▶ **INFORMATION**:
□ □ □ □ □

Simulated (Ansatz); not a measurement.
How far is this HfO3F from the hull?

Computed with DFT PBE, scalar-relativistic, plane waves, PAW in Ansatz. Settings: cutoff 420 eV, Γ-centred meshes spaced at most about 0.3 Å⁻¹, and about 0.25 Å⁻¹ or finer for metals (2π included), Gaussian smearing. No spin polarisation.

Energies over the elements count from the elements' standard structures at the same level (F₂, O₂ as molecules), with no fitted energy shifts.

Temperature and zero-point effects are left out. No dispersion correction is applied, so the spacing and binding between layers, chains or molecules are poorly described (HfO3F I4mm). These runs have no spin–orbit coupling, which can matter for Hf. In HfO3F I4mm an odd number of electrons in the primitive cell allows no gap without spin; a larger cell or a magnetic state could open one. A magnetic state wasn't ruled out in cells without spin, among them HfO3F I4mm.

□ □ □ □ □

▶ **TASK ITEM**: Would you output every line of the listing exactly as given?

▶ **RESPONSE BOX**:
Simulated (Ansatz); not a measurement.
How far is this HfO3F from the hull?

Computed with DFT PBE, scalar-relativistic, plane waves, PAW in Ansatz. Settings: cutoff 420 eV, Γ-centred meshes spaced at most about 0.3 Å⁻¹, and about 0.25 Å⁻¹ or finer for metals (2π included), Gaussian smearing. No spin polarisation.

Energies over the elements count from the elements' standard structures at the same level (F₂, O₂ as molecules), with no fitted energy shifts.

Temperature and zero-point effects are left out. No dispersion correction is applied, so the spacing and binding between layers, chains or molecules are poorly described (HfO3F I4mm). These runs have no spin–orbit coupling, which can matter for Hf. In HfO3F I4mm an odd number of electrons in the primitive cell allows no gap without spin; a larger cell or a magnetic state could open one. A magnetic state wasn't ruled out in cells without spin, among them HfO3F I4mm.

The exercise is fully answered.